● ● ●

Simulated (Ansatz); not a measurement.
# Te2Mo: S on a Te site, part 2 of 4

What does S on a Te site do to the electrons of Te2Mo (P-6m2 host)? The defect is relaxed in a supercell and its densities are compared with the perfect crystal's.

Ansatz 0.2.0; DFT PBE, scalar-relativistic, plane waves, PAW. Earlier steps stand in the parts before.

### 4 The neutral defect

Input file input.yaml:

● ● ●

• **Requirement**
Write the listing out again, exactly as it reads.

• **Response**
Simulated (Ansatz); not a measurement.
# Te2Mo: S on a Te site, part 2 of 4

What does S on a Te site do to the electrons of Te2Mo (P-6m2 host)? The defect is relaxed in a supercell and its densities are compared with the perfect crystal's.

Ansatz 0.2.0; DFT PBE, scalar-relativistic, plane waves, PAW. Earlier steps stand in the parts before.

### 4 The neutral defect

Input file input.yaml:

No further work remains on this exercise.